> [Data under study]:
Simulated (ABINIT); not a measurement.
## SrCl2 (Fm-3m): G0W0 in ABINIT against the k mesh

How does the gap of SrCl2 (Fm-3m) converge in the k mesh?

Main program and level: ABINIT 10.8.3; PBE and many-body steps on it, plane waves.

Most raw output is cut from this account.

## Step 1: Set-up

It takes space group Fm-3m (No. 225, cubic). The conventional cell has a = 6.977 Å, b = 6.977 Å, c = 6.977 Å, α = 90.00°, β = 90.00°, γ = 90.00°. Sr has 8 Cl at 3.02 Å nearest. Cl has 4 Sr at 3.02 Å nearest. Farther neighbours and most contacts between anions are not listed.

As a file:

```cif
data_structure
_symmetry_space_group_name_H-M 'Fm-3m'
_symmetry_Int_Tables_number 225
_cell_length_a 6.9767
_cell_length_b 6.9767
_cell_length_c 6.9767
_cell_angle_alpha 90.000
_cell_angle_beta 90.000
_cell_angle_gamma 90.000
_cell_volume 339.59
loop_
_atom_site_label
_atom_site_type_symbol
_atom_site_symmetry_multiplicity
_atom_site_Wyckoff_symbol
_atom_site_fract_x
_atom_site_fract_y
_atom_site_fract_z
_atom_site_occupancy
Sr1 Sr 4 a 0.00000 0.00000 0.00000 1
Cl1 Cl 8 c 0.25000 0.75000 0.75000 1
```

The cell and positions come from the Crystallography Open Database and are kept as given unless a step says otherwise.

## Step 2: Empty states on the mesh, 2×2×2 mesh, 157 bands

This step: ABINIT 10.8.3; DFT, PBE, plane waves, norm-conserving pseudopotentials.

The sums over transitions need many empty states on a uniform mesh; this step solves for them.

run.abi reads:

> [Activity]:
Please copy exactly the lines from the first line of the records above through the line containing "## Step 1: Set-up", including both, and nothing more.

> [Task answer]:
Simulated (ABINIT); not a measurement.
## SrCl2 (Fm-3m): G0W0 in ABINIT against the k mesh

How does the gap of SrCl2 (Fm-3m) converge in the k mesh?

Main program and level: ABINIT 10.8.3; PBE and many-body steps on it, plane waves.

Most raw output is cut from this account.

## Step 1: Set-up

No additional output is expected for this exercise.